* [WORK ORDER] Could you transcribe the material below exactly, without leaving out a single line?

== Segment start ==

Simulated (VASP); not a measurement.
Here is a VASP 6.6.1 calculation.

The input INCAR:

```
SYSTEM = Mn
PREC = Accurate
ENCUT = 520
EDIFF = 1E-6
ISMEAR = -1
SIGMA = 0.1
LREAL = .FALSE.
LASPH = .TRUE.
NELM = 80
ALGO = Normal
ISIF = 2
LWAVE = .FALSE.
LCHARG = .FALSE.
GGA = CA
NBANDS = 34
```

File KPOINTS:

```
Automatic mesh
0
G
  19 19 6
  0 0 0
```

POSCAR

== Segment end ==

* [TASK SOLUTION]
Simulated (VASP); not a measurement.
Here is a VASP 6.6.1 calculation.

The input INCAR:

```
SYSTEM = Mn
PREC = Accurate
ENCUT = 520
EDIFF = 1E-6
ISMEAR = -1
SIGMA = 0.1
LREAL = .FALSE.
LASPH = .TRUE.
NELM = 80
ALGO = Normal
ISIF = 2
LWAVE = .FALSE.
LCHARG = .FALSE.
GGA = CA
NBANDS = 34
```

File KPOINTS:

```
Automatic mesh
0
G
  19 19 6
  0 0 0
```

POSCAR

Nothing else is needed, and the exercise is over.